Records provided:
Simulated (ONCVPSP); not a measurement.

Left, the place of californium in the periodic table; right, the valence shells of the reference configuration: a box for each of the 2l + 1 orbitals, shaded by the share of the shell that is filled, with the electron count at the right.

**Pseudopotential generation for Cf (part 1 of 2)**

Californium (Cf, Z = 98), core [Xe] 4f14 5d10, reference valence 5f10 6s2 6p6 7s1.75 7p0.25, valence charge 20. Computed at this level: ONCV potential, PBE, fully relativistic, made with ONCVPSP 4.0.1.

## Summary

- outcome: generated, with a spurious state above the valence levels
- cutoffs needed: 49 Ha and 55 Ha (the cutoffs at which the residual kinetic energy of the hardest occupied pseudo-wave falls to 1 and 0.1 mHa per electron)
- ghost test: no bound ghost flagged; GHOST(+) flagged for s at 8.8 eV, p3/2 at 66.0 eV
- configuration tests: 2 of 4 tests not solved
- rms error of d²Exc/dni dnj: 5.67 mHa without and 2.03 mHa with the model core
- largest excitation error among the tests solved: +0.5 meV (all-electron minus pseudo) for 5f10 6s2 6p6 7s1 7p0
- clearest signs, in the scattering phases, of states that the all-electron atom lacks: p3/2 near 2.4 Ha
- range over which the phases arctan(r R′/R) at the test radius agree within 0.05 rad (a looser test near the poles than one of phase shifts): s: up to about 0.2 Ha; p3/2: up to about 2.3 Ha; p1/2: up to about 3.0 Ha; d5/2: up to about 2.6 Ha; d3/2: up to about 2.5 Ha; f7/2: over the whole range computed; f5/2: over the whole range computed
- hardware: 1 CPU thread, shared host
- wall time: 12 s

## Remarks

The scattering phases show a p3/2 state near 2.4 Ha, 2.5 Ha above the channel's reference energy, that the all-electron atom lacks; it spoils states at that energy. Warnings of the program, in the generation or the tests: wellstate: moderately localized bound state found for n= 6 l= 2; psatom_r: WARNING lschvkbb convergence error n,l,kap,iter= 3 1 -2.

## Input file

Activity: Can you write out the lines above, from the first one through the one containing "- clearest signs, in", exactly as they appear and nothing more?

Reply:
Simulated (ONCVPSP); not a measurement.

Left, the place of californium in the periodic table; right, the valence shells of the reference configuration: a box for each of the 2l + 1 orbitals, shaded by the share of the shell that is filled, with the electron count at the right.

**Pseudopotential generation for Cf (part 1 of 2)**

Californium (Cf, Z = 98), core [Xe] 4f14 5d10, reference valence 5f10 6s2 6p6 7s1.75 7p0.25, valence charge 20. Computed at this level: ONCV potential, PBE, fully relativistic, made with ONCVPSP 4.0.1.

## Summary

- outcome: generated, with a spurious state above the valence levels
- cutoffs needed: 49 Ha and 55 Ha (the cutoffs at which the residual kinetic energy of the hardest occupied pseudo-wave falls to 1 and 0.1 mHa per electron)
- ghost test: no bound ghost flagged; GHOST(+) flagged for s at 8.8 eV, p3/2 at 66.0 eV
- configuration tests: 2 of 4 tests not solved
- rms error of d²Exc/dni dnj: 5.67 mHa without and 2.03 mHa with the model core
- largest excitation error among the tests solved: +0.5 meV (all-electron minus pseudo) for 5f10 6s2 6p6 7s1 7p0
- clearest signs, in the scattering phases, of states that the all-electron atom lacks: p3/2 near 2.4 Ha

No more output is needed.